Task item: Each line starting at the one that contains "1 | along (0.00, 0.00, 1.00) |" and ending at the one that contains "4 | along (0.00, 0.00, 1.00) |" must be returned exactly, and the rest of the listing is left out.

----- Data listing

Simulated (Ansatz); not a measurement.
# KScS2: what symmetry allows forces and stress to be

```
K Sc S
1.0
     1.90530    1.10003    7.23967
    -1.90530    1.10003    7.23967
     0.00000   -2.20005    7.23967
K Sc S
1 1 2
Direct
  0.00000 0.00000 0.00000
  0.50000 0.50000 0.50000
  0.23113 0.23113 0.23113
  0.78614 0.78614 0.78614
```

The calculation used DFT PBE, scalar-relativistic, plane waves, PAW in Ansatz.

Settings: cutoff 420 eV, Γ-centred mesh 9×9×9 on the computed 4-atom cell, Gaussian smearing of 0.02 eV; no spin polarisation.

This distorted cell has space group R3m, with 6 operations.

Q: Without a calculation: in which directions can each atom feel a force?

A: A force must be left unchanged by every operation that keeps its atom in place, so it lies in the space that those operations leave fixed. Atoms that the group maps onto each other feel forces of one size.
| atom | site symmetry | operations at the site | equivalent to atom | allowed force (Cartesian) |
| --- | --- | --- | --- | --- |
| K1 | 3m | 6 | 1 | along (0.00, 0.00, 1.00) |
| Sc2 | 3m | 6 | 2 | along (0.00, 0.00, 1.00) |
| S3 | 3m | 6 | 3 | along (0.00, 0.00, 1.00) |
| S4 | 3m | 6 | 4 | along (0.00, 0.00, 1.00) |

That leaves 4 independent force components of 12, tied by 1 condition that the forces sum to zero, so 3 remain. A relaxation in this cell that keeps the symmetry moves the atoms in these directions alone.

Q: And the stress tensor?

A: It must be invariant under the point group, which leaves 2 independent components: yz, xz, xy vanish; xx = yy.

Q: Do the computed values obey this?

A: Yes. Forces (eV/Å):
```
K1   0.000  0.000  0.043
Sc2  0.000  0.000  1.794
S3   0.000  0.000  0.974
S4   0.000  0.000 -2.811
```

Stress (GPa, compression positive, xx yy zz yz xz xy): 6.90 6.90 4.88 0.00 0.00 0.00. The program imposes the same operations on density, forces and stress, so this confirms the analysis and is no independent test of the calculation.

----------

Response area:
| K1 | 3m | 6 | 1 | along (0.00, 0.00, 1.00) |
| Sc2 | 3m | 6 | 2 | along (0.00, 0.00, 1.00) |
| S3 | 3m | 6 | 3 | along (0.00, 0.00, 1.00) |
| S4 | 3m | 6 | 4 | along (0.00, 0.00, 1.00) |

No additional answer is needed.